-------

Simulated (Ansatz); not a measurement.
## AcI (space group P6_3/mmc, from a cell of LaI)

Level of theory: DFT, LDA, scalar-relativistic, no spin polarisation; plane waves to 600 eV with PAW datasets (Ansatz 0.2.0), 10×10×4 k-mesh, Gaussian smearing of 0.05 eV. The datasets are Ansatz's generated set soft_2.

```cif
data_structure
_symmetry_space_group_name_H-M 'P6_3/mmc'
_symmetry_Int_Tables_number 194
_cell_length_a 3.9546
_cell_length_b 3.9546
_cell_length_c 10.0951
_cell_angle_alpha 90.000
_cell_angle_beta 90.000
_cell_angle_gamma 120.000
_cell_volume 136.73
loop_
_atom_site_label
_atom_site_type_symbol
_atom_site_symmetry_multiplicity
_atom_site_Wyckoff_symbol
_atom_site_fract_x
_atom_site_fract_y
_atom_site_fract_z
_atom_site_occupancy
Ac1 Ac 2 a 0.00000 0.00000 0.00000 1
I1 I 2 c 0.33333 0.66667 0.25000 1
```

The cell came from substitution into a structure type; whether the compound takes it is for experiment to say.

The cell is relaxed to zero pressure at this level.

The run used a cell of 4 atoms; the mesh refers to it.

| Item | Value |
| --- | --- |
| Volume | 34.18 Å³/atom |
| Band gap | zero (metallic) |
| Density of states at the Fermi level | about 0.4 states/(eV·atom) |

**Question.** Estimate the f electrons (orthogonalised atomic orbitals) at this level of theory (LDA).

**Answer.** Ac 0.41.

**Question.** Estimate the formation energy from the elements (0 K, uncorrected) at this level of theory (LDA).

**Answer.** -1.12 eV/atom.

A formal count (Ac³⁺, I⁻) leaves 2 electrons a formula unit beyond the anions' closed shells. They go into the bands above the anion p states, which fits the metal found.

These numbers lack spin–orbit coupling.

-------

** Work task **
Please reproduce, exactly as written, the lines of the records from the first line through the one containing "A formal count".

** Written answer **
Simulated (Ansatz); not a measurement.
## AcI (space group P6_3/mmc, from a cell of LaI)

Level of theory: DFT, LDA, scalar-relativistic, no spin polarisation; plane waves to 600 eV with PAW datasets (Ansatz 0.2.0), 10×10×4 k-mesh, Gaussian smearing of 0.05 eV. The datasets are Ansatz's generated set soft_2.

```cif
data_structure
_symmetry_space_group_name_H-M 'P6_3/mmc'
_symmetry_Int_Tables_number 194
_cell_length_a 3.9546
_cell_length_b 3.9546
_cell_length_c 10.0951
_cell_angle_alpha 90.000
_cell_angle_beta 90.000
_cell_angle_gamma 120.000
_cell_volume 136.73
loop_
_atom_site_label
_atom_site_type_symbol
_atom_site_symmetry_multiplicity
_atom_site_Wyckoff_symbol
_atom_site_fract_x
_atom_site_fract_y
_atom_site_fract_z
_atom_site_occupancy
Ac1 Ac 2 a 0.00000 0.00000 0.00000 1
I1 I 2 c 0.33333 0.66667 0.25000 1
```

The cell came from substitution into a structure type; whether the compound takes it is for experiment to say.

The cell is relaxed to zero pressure at this level.

The run used a cell of 4 atoms; the mesh refers to it.

| Item | Value |
| --- | --- |
| Volume | 34.18 Å³/atom |
| Band gap | zero (metallic) |
| Density of states at the Fermi level | about 0.4 states/(eV·atom) |

**Question.** Estimate the f electrons (orthogonalised atomic orbitals) at this level of theory (LDA).

**Answer.** Ac 0.41.

**Question.** Estimate the formation energy from the elements (0 K, uncorrected) at this level of theory (LDA).

**Answer.** -1.12 eV/atom.

A formal count (Ac³⁺, I⁻) leaves 2 electrons a formula unit beyond the anions' closed shells. They go into the bands above the anion p states, which fits the metal found.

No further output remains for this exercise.